=== REQUIRED ACTION ===
Your response should be the complete data, transcribed exactly.

=== DATA UNDER STUDY ===
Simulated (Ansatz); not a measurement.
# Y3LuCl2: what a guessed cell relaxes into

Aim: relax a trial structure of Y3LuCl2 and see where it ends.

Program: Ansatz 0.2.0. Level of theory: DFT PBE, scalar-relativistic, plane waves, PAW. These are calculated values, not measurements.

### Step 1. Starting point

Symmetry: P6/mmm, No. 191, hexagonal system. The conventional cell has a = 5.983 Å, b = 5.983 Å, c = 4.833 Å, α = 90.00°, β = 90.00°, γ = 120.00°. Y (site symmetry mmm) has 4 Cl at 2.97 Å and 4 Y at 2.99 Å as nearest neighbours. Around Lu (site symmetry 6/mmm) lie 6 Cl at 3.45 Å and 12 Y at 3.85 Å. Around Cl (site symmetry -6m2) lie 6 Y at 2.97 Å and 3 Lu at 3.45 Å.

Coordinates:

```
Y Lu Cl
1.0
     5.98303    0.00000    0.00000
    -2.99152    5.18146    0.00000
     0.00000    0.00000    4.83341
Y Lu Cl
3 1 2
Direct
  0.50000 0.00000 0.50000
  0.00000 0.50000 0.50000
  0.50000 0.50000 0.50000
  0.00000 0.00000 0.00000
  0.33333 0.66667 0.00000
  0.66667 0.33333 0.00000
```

=== EXERCISE RESULT ===
Simulated (Ansatz); not a measurement.
# Y3LuCl2: what a guessed cell relaxes into

Aim: relax a trial structure of Y3LuCl2 and see where it ends.

Program: Ansatz 0.2.0. Level of theory: DFT PBE, scalar-relativistic, plane waves, PAW. These are calculated values, not measurements.

### Step 1. Starting point

Symmetry: P6/mmm, No. 191, hexagonal system. The conventional cell has a = 5.983 Å, b = 5.983 Å, c = 4.833 Å, α = 90.00°, β = 90.00°, γ = 120.00°. Y (site symmetry mmm) has 4 Cl at 2.97 Å and 4 Y at 2.99 Å as nearest neighbours. Around Lu (site symmetry 6/mmm) lie 6 Cl at 3.45 Å and 12 Y at 3.85 Å. Around Cl (site symmetry -6m2) lie 6 Y at 2.97 Å and 3 Lu at 3.45 Å.

Coordinates:

```
Y Lu Cl
1.0
     5.98303    0.00000    0.00000
    -2.99152    5.18146    0.00000
     0.00000    0.00000    4.83341
Y Lu Cl
3 1 2
Direct
  0.50000 0.00000 0.50000
  0.00000 0.50000 0.50000
  0.50000 0.50000 0.50000
  0.00000 0.00000 0.00000
  0.33333 0.66667 0.00000
  0.66667 0.33333 0.00000
```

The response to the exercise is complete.